• Information provided:
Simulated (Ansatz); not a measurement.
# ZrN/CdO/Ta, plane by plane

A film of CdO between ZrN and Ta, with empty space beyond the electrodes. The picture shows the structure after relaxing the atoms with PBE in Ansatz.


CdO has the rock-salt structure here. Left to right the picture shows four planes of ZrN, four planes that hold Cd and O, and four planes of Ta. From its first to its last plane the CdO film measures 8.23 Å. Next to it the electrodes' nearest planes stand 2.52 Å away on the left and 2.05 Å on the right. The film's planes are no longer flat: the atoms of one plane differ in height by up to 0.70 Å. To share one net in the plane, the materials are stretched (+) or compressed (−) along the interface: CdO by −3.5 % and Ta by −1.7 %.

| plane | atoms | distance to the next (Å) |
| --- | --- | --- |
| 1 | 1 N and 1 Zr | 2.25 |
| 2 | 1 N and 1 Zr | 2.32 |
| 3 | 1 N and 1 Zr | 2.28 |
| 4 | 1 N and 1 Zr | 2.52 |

• Work item:
Your answer should be the records above, set down exactly.

• Task solution:
Simulated (Ansatz); not a measurement.
# ZrN/CdO/Ta, plane by plane

A film of CdO between ZrN and Ta, with empty space beyond the electrodes. The picture shows the structure after relaxing the atoms with PBE in Ansatz.


CdO has the rock-salt structure here. Left to right the picture shows four planes of ZrN, four planes that hold Cd and O, and four planes of Ta. From its first to its last plane the CdO film measures 8.23 Å. Next to it the electrodes' nearest planes stand 2.52 Å away on the left and 2.05 Å on the right. The film's planes are no longer flat: the atoms of one plane differ in height by up to 0.70 Å. To share one net in the plane, the materials are stretched (+) or compressed (−) along the interface: CdO by −3.5 % and Ta by −1.7 %.

| plane | atoms | distance to the next (Å) |
| --- | --- | --- |
| 1 | 1 N and 1 Zr | 2.25 |
| 2 | 1 N and 1 Zr | 2.32 |
| 3 | 1 N and 1 Zr | 2.28 |
| 4 | 1 N and 1 Zr | 2.52 |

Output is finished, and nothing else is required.